▶ Work order
Set down the listing below verbatim, but only from its first line through the line containing "(a rough figure)".

Top of Entries supplied

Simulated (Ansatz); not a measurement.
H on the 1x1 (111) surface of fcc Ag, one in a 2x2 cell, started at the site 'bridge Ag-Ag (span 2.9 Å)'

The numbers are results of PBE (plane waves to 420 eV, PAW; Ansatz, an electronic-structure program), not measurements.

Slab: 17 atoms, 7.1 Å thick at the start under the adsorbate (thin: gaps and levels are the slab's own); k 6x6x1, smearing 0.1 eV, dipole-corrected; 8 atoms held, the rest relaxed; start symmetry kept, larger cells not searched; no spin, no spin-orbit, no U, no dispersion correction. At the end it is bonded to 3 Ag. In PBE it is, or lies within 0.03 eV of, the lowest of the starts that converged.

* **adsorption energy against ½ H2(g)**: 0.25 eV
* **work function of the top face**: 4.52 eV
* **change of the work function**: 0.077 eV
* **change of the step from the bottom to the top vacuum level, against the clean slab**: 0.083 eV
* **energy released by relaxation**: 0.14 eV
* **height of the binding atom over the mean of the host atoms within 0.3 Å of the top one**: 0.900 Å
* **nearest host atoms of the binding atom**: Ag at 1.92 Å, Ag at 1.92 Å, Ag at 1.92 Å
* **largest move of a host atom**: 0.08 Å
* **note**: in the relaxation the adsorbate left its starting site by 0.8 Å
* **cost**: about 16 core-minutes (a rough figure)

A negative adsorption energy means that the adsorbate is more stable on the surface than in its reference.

Bottom of Entries supplied

▶ Exercise response
Simulated (Ansatz); not a measurement.
H on the 1x1 (111) surface of fcc Ag, one in a 2x2 cell, started at the site 'bridge Ag-Ag (span 2.9 Å)'

The numbers are results of PBE (plane waves to 420 eV, PAW; Ansatz, an electronic-structure program), not measurements.

Slab: 17 atoms, 7.1 Å thick at the start under the adsorbate (thin: gaps and levels are the slab's own); k 6x6x1, smearing 0.1 eV, dipole-corrected; 8 atoms held, the rest relaxed; start symmetry kept, larger cells not searched; no spin, no spin-orbit, no U, no dispersion correction. At the end it is bonded to 3 Ag. In PBE it is, or lies within 0.03 eV of, the lowest of the starts that converged.

* **adsorption energy against ½ H2(g)**: 0.25 eV
* **work function of the top face**: 4.52 eV
* **change of the work function**: 0.077 eV
* **change of the step from the bottom to the top vacuum level, against the clean slab**: 0.083 eV
* **energy released by relaxation**: 0.14 eV
* **height of the binding atom over the mean of the host atoms within 0.3 Å of the top one**: 0.900 Å
* **nearest host atoms of the binding atom**: Ag at 1.92 Å, Ag at 1.92 Å, Ag at 1.92 Å
* **largest move of a host atom**: 0.08 Å
* **note**: in the relaxation the adsorbate left its starting site by 0.8 Å
* **cost**: about 16 core-minutes (a rough figure)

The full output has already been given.